* _Material shown_:
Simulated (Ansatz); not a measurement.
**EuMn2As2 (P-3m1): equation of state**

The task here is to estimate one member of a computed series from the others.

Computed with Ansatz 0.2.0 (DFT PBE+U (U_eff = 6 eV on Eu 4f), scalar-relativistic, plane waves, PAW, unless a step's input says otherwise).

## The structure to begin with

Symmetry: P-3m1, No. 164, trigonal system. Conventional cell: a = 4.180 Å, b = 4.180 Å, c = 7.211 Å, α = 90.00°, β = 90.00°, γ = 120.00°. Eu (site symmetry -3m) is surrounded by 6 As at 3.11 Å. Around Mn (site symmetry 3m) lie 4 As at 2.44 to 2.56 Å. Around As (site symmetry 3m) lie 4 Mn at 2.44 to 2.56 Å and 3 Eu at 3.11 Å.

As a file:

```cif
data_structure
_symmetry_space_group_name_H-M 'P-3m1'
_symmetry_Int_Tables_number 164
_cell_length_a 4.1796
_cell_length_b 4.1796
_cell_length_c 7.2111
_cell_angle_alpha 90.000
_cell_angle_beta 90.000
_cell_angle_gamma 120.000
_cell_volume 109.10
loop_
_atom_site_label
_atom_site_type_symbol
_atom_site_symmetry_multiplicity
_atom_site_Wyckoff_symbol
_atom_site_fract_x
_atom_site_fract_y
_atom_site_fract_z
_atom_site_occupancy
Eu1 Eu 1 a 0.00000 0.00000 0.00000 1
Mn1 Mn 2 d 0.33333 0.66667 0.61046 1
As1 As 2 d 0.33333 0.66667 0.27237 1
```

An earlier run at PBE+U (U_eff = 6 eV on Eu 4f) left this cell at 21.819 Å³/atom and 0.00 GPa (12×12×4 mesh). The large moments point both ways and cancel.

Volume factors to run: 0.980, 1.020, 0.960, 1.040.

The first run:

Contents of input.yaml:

* _Work request_:
Give back exactly what runs from the first line of the listing above to the line that contains "## The structure to begin with", keeping both end lines.

* _Exercise output_:
Simulated (Ansatz); not a measurement.
**EuMn2As2 (P-3m1): equation of state**

The task here is to estimate one member of a computed series from the others.

Computed with Ansatz 0.2.0 (DFT PBE+U (U_eff = 6 eV on Eu 4f), scalar-relativistic, plane waves, PAW, unless a step's input says otherwise).

## The structure to begin with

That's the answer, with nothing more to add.